• [Provided information]:
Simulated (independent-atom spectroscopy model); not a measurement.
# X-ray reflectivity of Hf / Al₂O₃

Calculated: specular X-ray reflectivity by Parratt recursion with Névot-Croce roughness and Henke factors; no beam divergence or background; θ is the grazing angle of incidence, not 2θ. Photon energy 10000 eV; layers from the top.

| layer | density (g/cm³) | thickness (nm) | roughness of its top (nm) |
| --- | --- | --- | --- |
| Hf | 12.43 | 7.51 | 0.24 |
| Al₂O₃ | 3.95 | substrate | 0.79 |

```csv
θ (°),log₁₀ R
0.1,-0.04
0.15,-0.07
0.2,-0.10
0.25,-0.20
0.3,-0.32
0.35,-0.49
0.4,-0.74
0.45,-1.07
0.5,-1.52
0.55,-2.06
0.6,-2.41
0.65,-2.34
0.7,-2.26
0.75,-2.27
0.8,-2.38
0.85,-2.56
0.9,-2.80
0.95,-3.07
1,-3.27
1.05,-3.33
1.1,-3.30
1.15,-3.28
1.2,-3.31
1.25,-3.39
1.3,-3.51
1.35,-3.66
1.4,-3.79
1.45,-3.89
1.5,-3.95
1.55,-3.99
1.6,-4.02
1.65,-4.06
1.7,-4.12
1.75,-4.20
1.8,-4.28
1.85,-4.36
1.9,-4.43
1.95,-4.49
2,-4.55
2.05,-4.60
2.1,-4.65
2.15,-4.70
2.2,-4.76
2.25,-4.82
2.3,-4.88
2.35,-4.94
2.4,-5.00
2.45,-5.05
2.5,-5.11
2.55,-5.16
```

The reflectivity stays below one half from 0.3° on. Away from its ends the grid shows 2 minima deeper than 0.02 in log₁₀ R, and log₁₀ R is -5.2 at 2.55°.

• [Task item]: When you reach the line that contains "# X-ray reflectivity of Hf / Al₂O₃", stop; that line and every line before it, from the very first line of the data, should be restated word for word.

• [Task response]:
Simulated (independent-atom spectroscopy model); not a measurement.
# X-ray reflectivity of Hf / Al₂O₃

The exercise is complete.